RAW DATA:
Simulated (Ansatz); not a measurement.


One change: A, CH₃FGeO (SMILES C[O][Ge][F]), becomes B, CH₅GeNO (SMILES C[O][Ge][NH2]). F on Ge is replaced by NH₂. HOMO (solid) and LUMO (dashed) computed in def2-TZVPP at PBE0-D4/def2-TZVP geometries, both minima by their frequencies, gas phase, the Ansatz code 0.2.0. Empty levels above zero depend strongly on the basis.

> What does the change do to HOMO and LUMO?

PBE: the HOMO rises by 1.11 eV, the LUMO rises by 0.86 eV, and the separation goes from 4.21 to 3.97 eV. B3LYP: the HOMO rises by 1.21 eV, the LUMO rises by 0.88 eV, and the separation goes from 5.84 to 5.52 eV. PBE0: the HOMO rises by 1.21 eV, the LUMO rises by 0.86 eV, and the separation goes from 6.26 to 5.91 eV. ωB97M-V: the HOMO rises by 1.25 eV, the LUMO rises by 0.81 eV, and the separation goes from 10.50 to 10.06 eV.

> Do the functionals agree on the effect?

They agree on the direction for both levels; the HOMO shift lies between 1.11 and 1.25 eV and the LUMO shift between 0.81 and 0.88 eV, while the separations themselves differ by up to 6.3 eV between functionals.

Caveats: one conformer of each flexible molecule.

TASK ITEM: Of the entries above, transcribe exactly those lines that fall between the line containing "on the effect?" and the line containing "They agree on", together with those two lines.

EXERCISE OUTPUT:
> Do the functionals agree on the effect?

They agree on the direction for both levels; the HOMO shift lies between 1.11 and 1.25 eV and the LUMO shift between 0.81 and 0.88 eV, while the separations themselves differ by up to 6.3 eV between functionals.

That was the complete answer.